## Action item
Repeat the entries below exactly. Begin with the first line and end with the line that contains "The cell is".

··· Dataset excerpts ···

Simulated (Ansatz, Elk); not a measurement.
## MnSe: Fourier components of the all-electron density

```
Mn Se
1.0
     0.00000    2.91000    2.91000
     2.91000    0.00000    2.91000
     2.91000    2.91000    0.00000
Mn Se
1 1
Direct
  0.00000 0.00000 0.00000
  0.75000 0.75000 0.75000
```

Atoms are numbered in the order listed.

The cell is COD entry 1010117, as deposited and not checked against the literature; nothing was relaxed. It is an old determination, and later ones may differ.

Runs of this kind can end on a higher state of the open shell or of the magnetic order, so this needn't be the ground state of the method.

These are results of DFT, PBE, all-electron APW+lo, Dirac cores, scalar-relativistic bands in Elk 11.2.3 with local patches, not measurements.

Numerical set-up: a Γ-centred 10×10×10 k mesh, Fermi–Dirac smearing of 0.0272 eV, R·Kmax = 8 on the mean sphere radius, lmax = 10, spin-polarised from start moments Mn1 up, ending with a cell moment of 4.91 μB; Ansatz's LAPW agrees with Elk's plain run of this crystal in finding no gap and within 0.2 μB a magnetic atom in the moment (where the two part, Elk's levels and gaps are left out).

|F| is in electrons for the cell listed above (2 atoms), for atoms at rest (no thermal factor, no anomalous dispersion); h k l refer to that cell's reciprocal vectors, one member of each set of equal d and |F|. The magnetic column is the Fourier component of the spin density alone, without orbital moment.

···

## Worked solution
Simulated (Ansatz, Elk); not a measurement.
## MnSe: Fourier components of the all-electron density

```
Mn Se
1.0
     0.00000    2.91000    2.91000
     2.91000    0.00000    2.91000
     2.91000    2.91000    0.00000
Mn Se
1 1
Direct
  0.00000 0.00000 0.00000
  0.75000 0.75000 0.75000
```

Atoms are numbered in the order listed.

The cell is COD entry 1010117, as deposited and not checked against the literature; nothing was relaxed. It is an old determination, and later ones may differ.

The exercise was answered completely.